┄┄┄┄┄┄┄┄┄┄┄┄┄┄┄┄┄┄┄┄
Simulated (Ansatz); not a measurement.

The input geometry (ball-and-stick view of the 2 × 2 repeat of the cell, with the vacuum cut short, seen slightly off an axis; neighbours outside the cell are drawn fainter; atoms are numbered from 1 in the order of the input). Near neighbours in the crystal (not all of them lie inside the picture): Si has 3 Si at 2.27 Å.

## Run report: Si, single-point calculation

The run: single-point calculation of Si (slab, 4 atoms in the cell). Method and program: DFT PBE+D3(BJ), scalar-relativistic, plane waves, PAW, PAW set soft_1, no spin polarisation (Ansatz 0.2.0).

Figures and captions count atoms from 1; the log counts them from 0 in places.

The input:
┄┄┄┄┄┄┄┄┄┄┄┄┄┄┄┄┄┄┄┄

Using the records above, set down exactly the lines from the one with "The input geometry" through the one with "## Run report: Si, single-point calculation", inclusive, and nothing more.

The input geometry (ball-and-stick view of the 2 × 2 repeat of the cell, with the vacuum cut short, seen slightly off an axis; neighbours outside the cell are drawn fainter; atoms are numbered from 1 in the order of the input). Near neighbours in the crystal (not all of them lie inside the picture): Si has 3 Si at 2.27 Å.

## Run report: Si, single-point calculation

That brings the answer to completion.